RECORD SET -
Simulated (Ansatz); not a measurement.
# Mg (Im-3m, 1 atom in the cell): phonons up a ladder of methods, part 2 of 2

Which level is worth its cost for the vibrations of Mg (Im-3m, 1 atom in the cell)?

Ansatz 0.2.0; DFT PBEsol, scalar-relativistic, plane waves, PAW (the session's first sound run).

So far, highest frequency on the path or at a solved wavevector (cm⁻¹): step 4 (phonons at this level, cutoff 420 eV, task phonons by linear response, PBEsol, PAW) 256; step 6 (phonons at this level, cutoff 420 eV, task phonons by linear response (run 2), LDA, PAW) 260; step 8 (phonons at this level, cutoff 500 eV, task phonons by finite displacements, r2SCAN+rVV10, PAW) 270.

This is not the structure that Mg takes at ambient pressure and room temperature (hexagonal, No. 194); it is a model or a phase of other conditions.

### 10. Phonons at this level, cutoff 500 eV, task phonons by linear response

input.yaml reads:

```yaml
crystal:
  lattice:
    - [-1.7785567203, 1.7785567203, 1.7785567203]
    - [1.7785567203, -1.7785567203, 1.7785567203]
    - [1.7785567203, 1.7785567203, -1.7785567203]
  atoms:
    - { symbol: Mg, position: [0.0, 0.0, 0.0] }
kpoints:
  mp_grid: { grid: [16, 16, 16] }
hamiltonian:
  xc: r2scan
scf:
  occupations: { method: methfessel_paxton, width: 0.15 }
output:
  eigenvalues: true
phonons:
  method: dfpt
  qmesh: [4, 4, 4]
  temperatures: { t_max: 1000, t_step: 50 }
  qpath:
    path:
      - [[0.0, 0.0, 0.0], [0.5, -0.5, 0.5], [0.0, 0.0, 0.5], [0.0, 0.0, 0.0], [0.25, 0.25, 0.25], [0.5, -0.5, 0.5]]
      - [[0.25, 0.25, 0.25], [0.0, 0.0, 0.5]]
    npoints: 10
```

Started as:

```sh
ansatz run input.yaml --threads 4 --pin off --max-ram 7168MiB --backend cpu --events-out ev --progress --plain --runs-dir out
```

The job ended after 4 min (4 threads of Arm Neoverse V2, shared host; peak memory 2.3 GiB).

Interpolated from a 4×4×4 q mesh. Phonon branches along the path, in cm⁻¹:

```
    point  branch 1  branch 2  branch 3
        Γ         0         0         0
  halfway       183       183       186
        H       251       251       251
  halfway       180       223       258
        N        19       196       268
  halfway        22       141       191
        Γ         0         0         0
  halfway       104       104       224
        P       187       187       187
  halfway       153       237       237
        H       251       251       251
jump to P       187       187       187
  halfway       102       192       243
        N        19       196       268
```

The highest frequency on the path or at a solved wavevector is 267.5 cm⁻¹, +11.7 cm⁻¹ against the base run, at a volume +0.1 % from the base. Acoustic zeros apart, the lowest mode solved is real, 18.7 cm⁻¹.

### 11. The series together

ACTIVITY - Can you repeat, word for word, every line above from the one containing "Interpolated from a" down to the one containing "The highest frequency", including both?

SOLUTION -
Interpolated from a 4×4×4 q mesh. Phonon branches along the path, in cm⁻¹:

```
    point  branch 1  branch 2  branch 3
        Γ         0         0         0
  halfway       183       183       186
        H       251       251       251
  halfway       180       223       258
        N        19       196       268
  halfway        22       141       191
        Γ         0         0         0
  halfway       104       104       224
        P       187       187       187
  halfway       153       237       237
        H       251       251       251
jump to P       187       187       187
  halfway       102       192       243
        N        19       196       268
```

The highest frequency on the path or at a solved wavevector is 267.5 cm⁻¹, +11.7 cm⁻¹ against the base run, at a volume +0.1 % from the base. Acoustic zeros apart, the lowest mode solved is real, 18.7 cm⁻¹.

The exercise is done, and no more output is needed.